*WORK ITEM*
Look below for the line containing "64 (Al, B, N)." and the line containing "Caveat: the stress"; repeat exactly those two lines and all lines between them, and nothing else.

DATA UNDER STUDY: Begin

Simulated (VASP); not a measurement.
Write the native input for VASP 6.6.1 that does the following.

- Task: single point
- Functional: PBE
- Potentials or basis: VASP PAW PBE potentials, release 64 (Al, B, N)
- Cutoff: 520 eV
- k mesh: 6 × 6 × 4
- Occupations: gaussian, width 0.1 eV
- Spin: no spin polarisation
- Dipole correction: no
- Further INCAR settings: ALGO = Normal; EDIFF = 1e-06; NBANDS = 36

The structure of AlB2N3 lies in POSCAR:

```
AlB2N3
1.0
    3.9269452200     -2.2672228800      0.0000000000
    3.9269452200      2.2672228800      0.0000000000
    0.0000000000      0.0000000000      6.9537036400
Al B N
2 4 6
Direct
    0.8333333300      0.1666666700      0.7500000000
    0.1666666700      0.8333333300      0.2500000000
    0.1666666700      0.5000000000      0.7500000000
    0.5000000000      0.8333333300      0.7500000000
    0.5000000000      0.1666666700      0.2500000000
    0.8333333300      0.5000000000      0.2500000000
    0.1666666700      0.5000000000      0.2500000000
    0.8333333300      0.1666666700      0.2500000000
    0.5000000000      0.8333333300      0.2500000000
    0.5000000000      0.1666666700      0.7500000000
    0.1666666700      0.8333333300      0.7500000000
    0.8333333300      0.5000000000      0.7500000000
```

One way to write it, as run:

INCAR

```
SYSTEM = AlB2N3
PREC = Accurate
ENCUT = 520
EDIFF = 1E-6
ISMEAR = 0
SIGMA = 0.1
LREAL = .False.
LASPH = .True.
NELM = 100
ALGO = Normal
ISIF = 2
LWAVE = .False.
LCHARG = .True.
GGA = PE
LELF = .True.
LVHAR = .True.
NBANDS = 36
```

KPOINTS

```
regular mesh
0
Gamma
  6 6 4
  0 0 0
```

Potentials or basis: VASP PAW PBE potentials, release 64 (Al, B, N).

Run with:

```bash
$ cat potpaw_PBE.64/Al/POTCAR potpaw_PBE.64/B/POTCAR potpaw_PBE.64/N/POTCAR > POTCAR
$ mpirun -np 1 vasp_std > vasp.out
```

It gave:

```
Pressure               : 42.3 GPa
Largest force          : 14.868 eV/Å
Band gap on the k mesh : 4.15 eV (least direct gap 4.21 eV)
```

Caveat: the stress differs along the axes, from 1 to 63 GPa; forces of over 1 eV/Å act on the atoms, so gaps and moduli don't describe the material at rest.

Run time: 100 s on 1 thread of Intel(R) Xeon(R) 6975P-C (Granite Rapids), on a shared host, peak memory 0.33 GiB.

DATA UNDER STUDY: End

*EXERCISE RESPONSE*
Potentials or basis: VASP PAW PBE potentials, release 64 (Al, B, N).

Run with:

```bash
$ cat potpaw_PBE.64/Al/POTCAR potpaw_PBE.64/B/POTCAR potpaw_PBE.64/N/POTCAR > POTCAR
$ mpirun -np 1 vasp_std > vasp.out
```

It gave:

```
Pressure               : 42.3 GPa
Largest force          : 14.868 eV/Å
Band gap on the k mesh : 4.15 eV (least direct gap 4.21 eV)
```

Caveat: the stress differs along the axes, from 1 to 63 GPa; forces of over 1 eV/Å act on the atoms, so gaps and moduli don't describe the material at rest.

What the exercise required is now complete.